• ASSIGNED TASK:
Copy out the material in full. Leave every line as it is.

• RECORDS PROVIDED:
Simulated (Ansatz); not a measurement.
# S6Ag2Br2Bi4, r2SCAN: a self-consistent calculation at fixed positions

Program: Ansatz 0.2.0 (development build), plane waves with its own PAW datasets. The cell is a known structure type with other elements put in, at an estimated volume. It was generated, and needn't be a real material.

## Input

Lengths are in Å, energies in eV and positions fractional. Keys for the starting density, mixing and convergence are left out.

• ANSWER BOX:
Simulated (Ansatz); not a measurement.
# S6Ag2Br2Bi4, r2SCAN: a self-consistent calculation at fixed positions

Program: Ansatz 0.2.0 (development build), plane waves with its own PAW datasets. The cell is a known structure type with other elements put in, at an estimated volume. It was generated, and needn't be a real material.

## Input

Lengths are in Å, energies in eV and positions fractional. Keys for the starting density, mixing and convergence are left out.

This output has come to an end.